§ GIVEN ENTRIES
==================================================
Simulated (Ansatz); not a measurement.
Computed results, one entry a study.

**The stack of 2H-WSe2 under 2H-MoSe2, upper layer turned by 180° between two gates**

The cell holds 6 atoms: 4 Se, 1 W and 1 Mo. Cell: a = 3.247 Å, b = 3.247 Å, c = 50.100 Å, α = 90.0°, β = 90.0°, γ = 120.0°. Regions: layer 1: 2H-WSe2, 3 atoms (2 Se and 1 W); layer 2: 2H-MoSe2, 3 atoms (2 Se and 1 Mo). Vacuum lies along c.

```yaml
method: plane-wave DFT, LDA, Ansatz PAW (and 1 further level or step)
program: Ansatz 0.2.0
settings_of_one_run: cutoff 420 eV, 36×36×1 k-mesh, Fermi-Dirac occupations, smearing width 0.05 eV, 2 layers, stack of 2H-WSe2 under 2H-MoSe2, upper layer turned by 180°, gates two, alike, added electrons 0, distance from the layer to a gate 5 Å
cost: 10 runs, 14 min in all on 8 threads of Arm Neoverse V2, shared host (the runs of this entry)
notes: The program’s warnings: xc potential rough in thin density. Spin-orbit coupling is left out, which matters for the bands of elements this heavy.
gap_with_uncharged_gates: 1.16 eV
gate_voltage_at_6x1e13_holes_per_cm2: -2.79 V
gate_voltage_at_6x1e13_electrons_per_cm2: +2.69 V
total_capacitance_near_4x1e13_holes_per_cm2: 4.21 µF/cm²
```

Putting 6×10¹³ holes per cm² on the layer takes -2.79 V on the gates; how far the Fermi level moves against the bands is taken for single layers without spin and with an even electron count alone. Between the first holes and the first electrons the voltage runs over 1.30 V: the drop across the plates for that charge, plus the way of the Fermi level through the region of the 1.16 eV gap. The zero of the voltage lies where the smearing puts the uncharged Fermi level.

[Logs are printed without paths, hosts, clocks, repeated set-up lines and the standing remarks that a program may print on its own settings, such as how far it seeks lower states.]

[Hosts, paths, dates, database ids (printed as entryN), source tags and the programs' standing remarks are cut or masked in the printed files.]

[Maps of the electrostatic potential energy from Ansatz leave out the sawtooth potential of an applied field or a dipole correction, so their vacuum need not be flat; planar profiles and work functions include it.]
==================================================

§ ASSIGNED TASK
Please give back the records exactly as written, beginning at the first line and including the line that holds "[Logs are printed" as the last.

§ ANSWER AREA
Simulated (Ansatz); not a measurement.
Computed results, one entry a study.

**The stack of 2H-WSe2 under 2H-MoSe2, upper layer turned by 180° between two gates**

The cell holds 6 atoms: 4 Se, 1 W and 1 Mo. Cell: a = 3.247 Å, b = 3.247 Å, c = 50.100 Å, α = 90.0°, β = 90.0°, γ = 120.0°. Regions: layer 1: 2H-WSe2, 3 atoms (2 Se and 1 W); layer 2: 2H-MoSe2, 3 atoms (2 Se and 1 Mo). Vacuum lies along c.

```yaml
method: plane-wave DFT, LDA, Ansatz PAW (and 1 further level or step)
program: Ansatz 0.2.0
settings_of_one_run: cutoff 420 eV, 36×36×1 k-mesh, Fermi-Dirac occupations, smearing width 0.05 eV, 2 layers, stack of 2H-WSe2 under 2H-MoSe2, upper layer turned by 180°, gates two, alike, added electrons 0, distance from the layer to a gate 5 Å
cost: 10 runs, 14 min in all on 8 threads of Arm Neoverse V2, shared host (the runs of this entry)
notes: The program’s warnings: xc potential rough in thin density. Spin-orbit coupling is left out, which matters for the bands of elements this heavy.
gap_with_uncharged_gates: 1.16 eV
gate_voltage_at_6x1e13_holes_per_cm2: -2.79 V
gate_voltage_at_6x1e13_electrons_per_cm2: +2.69 V
total_capacitance_near_4x1e13_holes_per_cm2: 4.21 µF/cm²
```

Putting 6×10¹³ holes per cm² on the layer takes -2.79 V on the gates; how far the Fermi level moves against the bands is taken for single layers without spin and with an even electron count alone. Between the first holes and the first electrons the voltage runs over 1.30 V: the drop across the plates for that charge, plus the way of the Fermi level through the region of the 1.16 eV gap. The zero of the voltage lies where the smearing puts the uncharged Fermi level.

[Logs are printed without paths, hosts, clocks, repeated set-up lines and the standing remarks that a program may print on its own settings, such as how far it seeks lower states.]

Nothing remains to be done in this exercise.